__Work task__
Reproduce each line of the listing exactly.

[Start of Attachment]

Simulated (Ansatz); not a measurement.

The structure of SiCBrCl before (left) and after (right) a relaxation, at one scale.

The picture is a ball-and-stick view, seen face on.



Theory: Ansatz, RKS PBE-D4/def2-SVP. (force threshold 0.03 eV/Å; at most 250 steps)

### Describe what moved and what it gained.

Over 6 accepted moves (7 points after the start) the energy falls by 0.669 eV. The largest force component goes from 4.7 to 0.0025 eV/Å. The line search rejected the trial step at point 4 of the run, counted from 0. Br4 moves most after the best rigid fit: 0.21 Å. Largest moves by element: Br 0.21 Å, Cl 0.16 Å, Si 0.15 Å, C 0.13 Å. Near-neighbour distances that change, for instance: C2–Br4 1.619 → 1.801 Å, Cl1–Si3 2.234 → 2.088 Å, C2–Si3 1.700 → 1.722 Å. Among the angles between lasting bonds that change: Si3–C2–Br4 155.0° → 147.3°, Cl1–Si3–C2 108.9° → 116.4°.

[End of Attachment]

__Exercise result__
Simulated (Ansatz); not a measurement.

The structure of SiCBrCl before (left) and after (right) a relaxation, at one scale.

The picture is a ball-and-stick view, seen face on.



Theory: Ansatz, RKS PBE-D4/def2-SVP. (force threshold 0.03 eV/Å; at most 250 steps)

### Describe what moved and what it gained.

Over 6 accepted moves (7 points after the start) the energy falls by 0.669 eV. The largest force component goes from 4.7 to 0.0025 eV/Å. The line search rejected the trial step at point 4 of the run, counted from 0. Br4 moves most after the best rigid fit: 0.21 Å. Largest moves by element: Br 0.21 Å, Cl 0.16 Å, Si 0.15 Å, C 0.13 Å. Near-neighbour distances that change, for instance: C2–Br4 1.619 → 1.801 Å, Cl1–Si3 2.234 → 2.088 Å, C2–Si3 1.700 → 1.722 Å. Among the angles between lasting bonds that change: Si3–C2–Br4 155.0° → 147.3°, Cl1–Si3–C2 108.9° → 116.4°.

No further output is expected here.